■ ASSIGNMENT ■
Within the records below is a range that opens at the line with "at 1.75 Å |" and closes at the line with "Solution. B. The". Return that range word for word, both ends included, and only that range.

■ SOURCE INFORMATION ■
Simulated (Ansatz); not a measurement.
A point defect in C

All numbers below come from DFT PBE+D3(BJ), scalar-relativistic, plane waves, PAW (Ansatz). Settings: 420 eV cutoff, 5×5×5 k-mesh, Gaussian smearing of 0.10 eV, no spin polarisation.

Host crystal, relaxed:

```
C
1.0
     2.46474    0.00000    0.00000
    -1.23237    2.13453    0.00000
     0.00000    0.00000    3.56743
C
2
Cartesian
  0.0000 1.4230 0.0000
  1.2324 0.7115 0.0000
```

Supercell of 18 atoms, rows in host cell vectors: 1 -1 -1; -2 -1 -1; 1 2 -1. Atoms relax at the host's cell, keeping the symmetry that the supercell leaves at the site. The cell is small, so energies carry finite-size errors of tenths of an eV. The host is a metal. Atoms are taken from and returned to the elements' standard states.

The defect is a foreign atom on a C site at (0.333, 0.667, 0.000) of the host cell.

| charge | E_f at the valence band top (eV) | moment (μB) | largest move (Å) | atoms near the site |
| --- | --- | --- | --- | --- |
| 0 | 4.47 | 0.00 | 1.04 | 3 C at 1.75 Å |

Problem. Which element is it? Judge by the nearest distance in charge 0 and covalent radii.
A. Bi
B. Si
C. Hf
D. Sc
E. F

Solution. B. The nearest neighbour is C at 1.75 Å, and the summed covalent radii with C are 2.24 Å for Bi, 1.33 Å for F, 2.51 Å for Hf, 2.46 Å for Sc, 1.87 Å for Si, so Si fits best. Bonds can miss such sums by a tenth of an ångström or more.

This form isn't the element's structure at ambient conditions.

■ PROBLEM SOLUTION ■
| 0 | 4.47 | 0.00 | 1.04 | 3 C at 1.75 Å |

Problem. Which element is it? Judge by the nearest distance in charge 0 and covalent radii.
A. Bi
B. Si
C. Hf
D. Sc
E. F

Solution. B. The nearest neighbour is C at 1.75 Å, and the summed covalent radii with C are 2.24 Å for Bi, 1.33 Å for F, 2.51 Å for Hf, 2.46 Å for Sc, 1.87 Å for Si, so Si fits best. Bonds can miss such sums by a tenth of an ångström or more.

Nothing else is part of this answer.